-- WORK TASK --
Exactly the lines below from the one with "Computed with Ansatz" up to and including the one with "Symmetry: P-6m2, No." make up the answer, with nothing else added.

-- INPUT DATA --
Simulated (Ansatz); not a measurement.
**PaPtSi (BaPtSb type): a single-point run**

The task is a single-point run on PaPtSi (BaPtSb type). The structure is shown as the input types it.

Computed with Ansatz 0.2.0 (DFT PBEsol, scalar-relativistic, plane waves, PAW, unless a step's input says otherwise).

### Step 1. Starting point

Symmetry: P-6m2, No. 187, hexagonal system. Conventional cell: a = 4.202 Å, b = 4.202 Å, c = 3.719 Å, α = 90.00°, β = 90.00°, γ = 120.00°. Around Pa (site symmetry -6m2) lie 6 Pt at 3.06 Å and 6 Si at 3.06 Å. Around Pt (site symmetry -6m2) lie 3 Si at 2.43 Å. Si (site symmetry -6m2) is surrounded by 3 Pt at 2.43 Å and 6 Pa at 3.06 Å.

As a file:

-- EXPECTED ANSWER --
Computed with Ansatz 0.2.0 (DFT PBEsol, scalar-relativistic, plane waves, PAW, unless a step's input says otherwise).

### Step 1. Starting point

Symmetry: P-6m2, No. 187, hexagonal system. Conventional cell: a = 4.202 Å, b = 4.202 Å, c = 3.719 Å, α = 90.00°, β = 90.00°, γ = 120.00°. Around Pa (site symmetry -6m2) lie 6 Pt at 3.06 Å and 6 Si at 3.06 Å. Around Pt (site symmetry -6m2) lie 3 Si at 2.43 Å. Si (site symmetry -6m2) is surrounded by 3 Pt at 2.43 Å and 6 Pa at 3.06 Å.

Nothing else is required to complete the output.